════
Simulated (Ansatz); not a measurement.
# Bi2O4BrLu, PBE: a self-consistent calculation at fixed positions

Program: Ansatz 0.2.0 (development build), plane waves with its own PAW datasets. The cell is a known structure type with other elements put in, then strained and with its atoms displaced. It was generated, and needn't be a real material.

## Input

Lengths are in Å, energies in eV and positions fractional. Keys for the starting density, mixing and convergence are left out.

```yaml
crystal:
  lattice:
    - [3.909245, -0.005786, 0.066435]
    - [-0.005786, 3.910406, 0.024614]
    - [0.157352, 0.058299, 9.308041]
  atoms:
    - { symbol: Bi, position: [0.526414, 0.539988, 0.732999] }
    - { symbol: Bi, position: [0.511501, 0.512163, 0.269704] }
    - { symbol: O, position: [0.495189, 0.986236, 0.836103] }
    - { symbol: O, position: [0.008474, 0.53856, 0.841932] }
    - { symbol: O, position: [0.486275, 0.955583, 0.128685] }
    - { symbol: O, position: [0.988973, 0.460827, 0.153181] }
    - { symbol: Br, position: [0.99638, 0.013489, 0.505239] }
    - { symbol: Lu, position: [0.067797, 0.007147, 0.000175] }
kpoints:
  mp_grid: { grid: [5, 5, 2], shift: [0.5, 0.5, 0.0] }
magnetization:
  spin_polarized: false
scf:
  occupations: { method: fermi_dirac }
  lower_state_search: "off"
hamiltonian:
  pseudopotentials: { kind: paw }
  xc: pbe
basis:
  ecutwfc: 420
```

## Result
════

*Brief*
Reproduce the data, keeping every line exactly the same.

*Your solution*
Simulated (Ansatz); not a measurement.
# Bi2O4BrLu, PBE: a self-consistent calculation at fixed positions

Program: Ansatz 0.2.0 (development build), plane waves with its own PAW datasets. The cell is a known structure type with other elements put in, then strained and with its atoms displaced. It was generated, and needn't be a real material.

## Input

Lengths are in Å, energies in eV and positions fractional. Keys for the starting density, mixing and convergence are left out.

```yaml
crystal:
  lattice:
    - [3.909245, -0.005786, 0.066435]
    - [-0.005786, 3.910406, 0.024614]
    - [0.157352, 0.058299, 9.308041]
  atoms:
    - { symbol: Bi, position: [0.526414, 0.539988, 0.732999] }
    - { symbol: Bi, position: [0.511501, 0.512163, 0.269704] }
    - { symbol: O, position: [0.495189, 0.986236, 0.836103] }
    - { symbol: O, position: [0.008474, 0.53856, 0.841932] }
    - { symbol: O, position: [0.486275, 0.955583, 0.128685] }
    - { symbol: O, position: [0.988973, 0.460827, 0.153181] }
    - { symbol: Br, position: [0.99638, 0.013489, 0.505239] }
    - { symbol: Lu, position: [0.067797, 0.007147, 0.000175] }
kpoints:
  mp_grid: { grid: [5, 5, 2], shift: [0.5, 0.5, 0.0] }
magnetization:
  spin_polarized: false
scf:
  occupations: { method: fermi_dirac }
  lower_state_search: "off"
hamiltonian:
  pseudopotentials: { kind: paw }
  xc: pbe
basis:
  ecutwfc: 420
```

## Result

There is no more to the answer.